- **DATA UNDER STUDY**:
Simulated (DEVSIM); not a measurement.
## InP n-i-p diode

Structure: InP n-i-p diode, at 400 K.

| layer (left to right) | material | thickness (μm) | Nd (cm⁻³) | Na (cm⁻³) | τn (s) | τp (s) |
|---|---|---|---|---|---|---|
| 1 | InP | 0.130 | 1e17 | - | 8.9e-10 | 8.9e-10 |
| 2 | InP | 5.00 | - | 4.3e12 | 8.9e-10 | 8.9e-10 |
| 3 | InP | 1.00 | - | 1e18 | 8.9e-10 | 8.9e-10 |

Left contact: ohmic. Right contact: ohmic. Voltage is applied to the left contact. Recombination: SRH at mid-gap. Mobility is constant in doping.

- **REQUIRED ACTION**: Print the entries once more, identical in every line.

- **EXERCISE RESULT**:
Simulated (DEVSIM); not a measurement.
## InP n-i-p diode

Structure: InP n-i-p diode, at 400 K.

| layer (left to right) | material | thickness (μm) | Nd (cm⁻³) | Na (cm⁻³) | τn (s) | τp (s) |
|---|---|---|---|---|---|---|
| 1 | InP | 0.130 | 1e17 | - | 8.9e-10 | 8.9e-10 |
| 2 | InP | 5.00 | - | 4.3e12 | 8.9e-10 | 8.9e-10 |
| 3 | InP | 1.00 | - | 1e18 | 8.9e-10 | 8.9e-10 |

Left contact: ohmic. Right contact: ohmic. Voltage is applied to the left contact. Recombination: SRH at mid-gap. Mobility is constant in doping.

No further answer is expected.